|---|

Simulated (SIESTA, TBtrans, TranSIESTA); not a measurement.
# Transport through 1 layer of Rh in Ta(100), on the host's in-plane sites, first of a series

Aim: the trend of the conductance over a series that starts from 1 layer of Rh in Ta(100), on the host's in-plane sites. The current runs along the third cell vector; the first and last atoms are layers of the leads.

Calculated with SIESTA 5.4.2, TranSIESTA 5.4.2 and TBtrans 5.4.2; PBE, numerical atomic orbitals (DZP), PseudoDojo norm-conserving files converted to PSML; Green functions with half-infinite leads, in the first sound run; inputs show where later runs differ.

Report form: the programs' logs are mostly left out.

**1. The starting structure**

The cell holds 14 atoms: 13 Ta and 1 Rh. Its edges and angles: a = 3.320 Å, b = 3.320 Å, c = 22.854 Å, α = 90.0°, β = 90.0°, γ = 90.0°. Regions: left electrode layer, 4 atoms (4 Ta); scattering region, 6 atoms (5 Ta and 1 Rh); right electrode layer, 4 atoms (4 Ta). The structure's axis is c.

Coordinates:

|---|

Copy the lines above exactly. Start with the line containing "# Transport through", end with the line containing "Calculated with SIESTA", and include both.

◆ **EXERCISE RESPONSE**
# Transport through 1 layer of Rh in Ta(100), on the host's in-plane sites, first of a series

Aim: the trend of the conductance over a series that starts from 1 layer of Rh in Ta(100), on the host's in-plane sites. The current runs along the third cell vector; the first and last atoms are layers of the leads.

Calculated with SIESTA 5.4.2, TranSIESTA 5.4.2 and TBtrans 5.4.2; PBE, numerical atomic orbitals (DZP), PseudoDojo norm-conserving files converted to PSML; Green functions with half-infinite leads, in the first sound run; inputs show where later runs differ.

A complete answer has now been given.